------
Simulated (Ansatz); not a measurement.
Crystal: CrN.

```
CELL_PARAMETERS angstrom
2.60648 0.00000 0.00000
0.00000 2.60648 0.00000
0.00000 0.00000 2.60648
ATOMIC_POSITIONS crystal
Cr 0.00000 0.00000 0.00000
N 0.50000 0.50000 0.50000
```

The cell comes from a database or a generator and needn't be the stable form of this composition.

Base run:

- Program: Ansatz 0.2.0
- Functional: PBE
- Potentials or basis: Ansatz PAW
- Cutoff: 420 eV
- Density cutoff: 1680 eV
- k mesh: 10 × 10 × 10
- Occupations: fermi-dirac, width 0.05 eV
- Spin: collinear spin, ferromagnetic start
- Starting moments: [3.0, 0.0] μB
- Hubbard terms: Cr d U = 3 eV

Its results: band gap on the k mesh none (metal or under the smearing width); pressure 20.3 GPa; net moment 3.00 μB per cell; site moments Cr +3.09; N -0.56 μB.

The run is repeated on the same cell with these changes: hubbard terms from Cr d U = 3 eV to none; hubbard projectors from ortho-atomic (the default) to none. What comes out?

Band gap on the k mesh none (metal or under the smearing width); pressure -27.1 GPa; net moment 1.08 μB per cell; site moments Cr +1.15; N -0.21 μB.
------

## [EXERCISE]
Quote the data above verbatim from its first line to the line that includes "The run is repeated", with both boundary lines retained.

## [TASK OUTPUT]
Simulated (Ansatz); not a measurement.
Crystal: CrN.

```
CELL_PARAMETERS angstrom
2.60648 0.00000 0.00000
0.00000 2.60648 0.00000
0.00000 0.00000 2.60648
ATOMIC_POSITIONS crystal
Cr 0.00000 0.00000 0.00000
N 0.50000 0.50000 0.50000
```

The cell comes from a database or a generator and needn't be the stable form of this composition.

Base run:

- Program: Ansatz 0.2.0
- Functional: PBE
- Potentials or basis: Ansatz PAW
- Cutoff: 420 eV
- Density cutoff: 1680 eV
- k mesh: 10 × 10 × 10
- Occupations: fermi-dirac, width 0.05 eV
- Spin: collinear spin, ferromagnetic start
- Starting moments: [3.0, 0.0] μB
- Hubbard terms: Cr d U = 3 eV

Its results: band gap on the k mesh none (metal or under the smearing width); pressure 20.3 GPa; net moment 3.00 μB per cell; site moments Cr +3.09; N -0.56 μB.

The run is repeated on the same cell with these changes: hubbard terms from Cr d U = 3 eV to none; hubbard projectors from ortho-atomic (the default) to none. What comes out?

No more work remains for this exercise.